------------------------------------------------------------
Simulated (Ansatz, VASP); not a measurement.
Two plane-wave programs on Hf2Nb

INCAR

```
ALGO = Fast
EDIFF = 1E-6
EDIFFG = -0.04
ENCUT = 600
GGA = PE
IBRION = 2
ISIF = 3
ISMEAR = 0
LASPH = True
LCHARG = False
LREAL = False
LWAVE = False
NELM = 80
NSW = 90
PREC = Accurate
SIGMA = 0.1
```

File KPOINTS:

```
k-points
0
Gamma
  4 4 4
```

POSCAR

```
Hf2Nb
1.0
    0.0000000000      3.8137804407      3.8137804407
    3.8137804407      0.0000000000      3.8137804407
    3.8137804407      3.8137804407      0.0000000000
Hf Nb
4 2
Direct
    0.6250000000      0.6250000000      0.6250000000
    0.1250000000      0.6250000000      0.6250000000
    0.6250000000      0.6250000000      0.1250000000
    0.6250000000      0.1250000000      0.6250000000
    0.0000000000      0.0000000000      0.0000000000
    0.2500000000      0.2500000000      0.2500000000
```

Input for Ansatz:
------------------------------------------------------------

— Task item —
Each entry above is to be quoted exactly.

— Answer space —
Simulated (Ansatz, VASP); not a measurement.
Two plane-wave programs on Hf2Nb

INCAR

```
ALGO = Fast
EDIFF = 1E-6
EDIFFG = -0.04
ENCUT = 600
GGA = PE
IBRION = 2
ISIF = 3
ISMEAR = 0
LASPH = True
LCHARG = False
LREAL = False
LWAVE = False
NELM = 80
NSW = 90
PREC = Accurate
SIGMA = 0.1
```

File KPOINTS:

```
k-points
0
Gamma
  4 4 4
```

POSCAR

```
Hf2Nb
1.0
    0.0000000000      3.8137804407      3.8137804407
    3.8137804407      0.0000000000      3.8137804407
    3.8137804407      3.8137804407      0.0000000000
Hf Nb
4 2
Direct
    0.6250000000      0.6250000000      0.6250000000
    0.1250000000      0.6250000000      0.6250000000
    0.6250000000      0.6250000000      0.1250000000
    0.6250000000      0.1250000000      0.6250000000
    0.0000000000      0.0000000000      0.0000000000
    0.2500000000      0.2500000000      0.2500000000
```

Input for Ansatz:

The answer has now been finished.